** Data listing **
○ ○ ○

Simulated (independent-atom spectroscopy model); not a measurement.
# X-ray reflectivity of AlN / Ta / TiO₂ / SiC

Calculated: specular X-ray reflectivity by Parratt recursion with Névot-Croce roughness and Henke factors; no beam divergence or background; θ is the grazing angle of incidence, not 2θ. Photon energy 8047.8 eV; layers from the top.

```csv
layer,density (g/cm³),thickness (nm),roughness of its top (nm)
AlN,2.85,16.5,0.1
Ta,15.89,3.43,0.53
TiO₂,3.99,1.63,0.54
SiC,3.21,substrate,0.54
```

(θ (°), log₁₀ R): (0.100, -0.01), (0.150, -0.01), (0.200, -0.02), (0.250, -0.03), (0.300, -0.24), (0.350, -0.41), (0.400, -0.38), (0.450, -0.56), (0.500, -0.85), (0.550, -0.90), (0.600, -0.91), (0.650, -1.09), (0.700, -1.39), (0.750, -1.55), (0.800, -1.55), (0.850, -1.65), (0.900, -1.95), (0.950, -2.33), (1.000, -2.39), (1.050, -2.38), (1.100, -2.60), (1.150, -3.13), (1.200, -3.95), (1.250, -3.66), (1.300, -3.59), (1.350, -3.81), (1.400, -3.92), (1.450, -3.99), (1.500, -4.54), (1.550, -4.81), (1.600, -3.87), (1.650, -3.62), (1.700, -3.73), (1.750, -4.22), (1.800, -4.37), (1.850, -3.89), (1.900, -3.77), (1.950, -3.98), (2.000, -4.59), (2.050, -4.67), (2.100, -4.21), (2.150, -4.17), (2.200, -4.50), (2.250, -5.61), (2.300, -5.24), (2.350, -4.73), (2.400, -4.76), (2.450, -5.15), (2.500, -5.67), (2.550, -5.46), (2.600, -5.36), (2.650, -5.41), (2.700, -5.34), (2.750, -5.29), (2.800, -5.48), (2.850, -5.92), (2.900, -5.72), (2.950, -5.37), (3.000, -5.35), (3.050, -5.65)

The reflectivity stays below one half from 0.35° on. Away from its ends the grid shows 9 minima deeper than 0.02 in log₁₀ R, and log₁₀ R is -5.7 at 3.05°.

○ ○ ○

** Work request **
Print, unaltered, every line from the beginning of the material down to the line with "(θ (°), log₁₀".

** Problem solution **
Simulated (independent-atom spectroscopy model); not a measurement.
# X-ray reflectivity of AlN / Ta / TiO₂ / SiC

Calculated: specular X-ray reflectivity by Parratt recursion with Névot-Croce roughness and Henke factors; no beam divergence or background; θ is the grazing angle of incidence, not 2θ. Photon energy 8047.8 eV; layers from the top.

```csv
layer,density (g/cm³),thickness (nm),roughness of its top (nm)
AlN,2.85,16.5,0.1
Ta,15.89,3.43,0.53
TiO₂,3.99,1.63,0.54
SiC,3.21,substrate,0.54
```

(θ (°), log₁₀ R): (0.100, -0.01), (0.150, -0.01), (0.200, -0.02), (0.250, -0.03), (0.300, -0.24), (0.350, -0.41), (0.400, -0.38), (0.450, -0.56), (0.500, -0.85), (0.550, -0.90), (0.600, -0.91), (0.650, -1.09), (0.700, -1.39), (0.750, -1.55), (0.800, -1.55), (0.850, -1.65), (0.900, -1.95), (0.950, -2.33), (1.000, -2.39), (1.050, -2.38), (1.100, -2.60), (1.150, -3.13), (1.200, -3.95), (1.250, -3.66), (1.300, -3.59), (1.350, -3.81), (1.400, -3.92), (1.450, -3.99), (1.500, -4.54), (1.550, -4.81), (1.600, -3.87), (1.650, -3.62), (1.700, -3.73), (1.750, -4.22), (1.800, -4.37), (1.850, -3.89), (1.900, -3.77), (1.950, -3.98), (2.000, -4.59), (2.050, -4.67), (2.100, -4.21), (2.150, -4.17), (2.200, -4.50), (2.250, -5.61), (2.300, -5.24), (2.350, -4.73), (2.400, -4.76), (2.450, -5.15), (2.500, -5.67), (2.550, -5.46), (2.600, -5.36), (2.650, -5.41), (2.700, -5.34), (2.750, -5.29), (2.800, -5.48), (2.850, -5.92), (2.900, -5.72), (2.950, -5.37), (3.000, -5.35), (3.050, -5.65)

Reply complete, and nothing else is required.